** EXERCISE **
An exact copy of all the data below is required.

** PROVIDED DATA **
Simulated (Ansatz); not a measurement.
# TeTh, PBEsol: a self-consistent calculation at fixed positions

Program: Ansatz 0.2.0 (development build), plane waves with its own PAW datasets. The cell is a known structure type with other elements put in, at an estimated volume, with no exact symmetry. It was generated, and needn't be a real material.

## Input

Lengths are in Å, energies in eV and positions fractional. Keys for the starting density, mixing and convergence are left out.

** TASK ANSWER **
Simulated (Ansatz); not a measurement.
# TeTh, PBEsol: a self-consistent calculation at fixed positions

Program: Ansatz 0.2.0 (development build), plane waves with its own PAW datasets. The cell is a known structure type with other elements put in, at an estimated volume, with no exact symmetry. It was generated, and needn't be a real material.

## Input

Lengths are in Å, energies in eV and positions fractional. Keys for the starting density, mixing and convergence are left out.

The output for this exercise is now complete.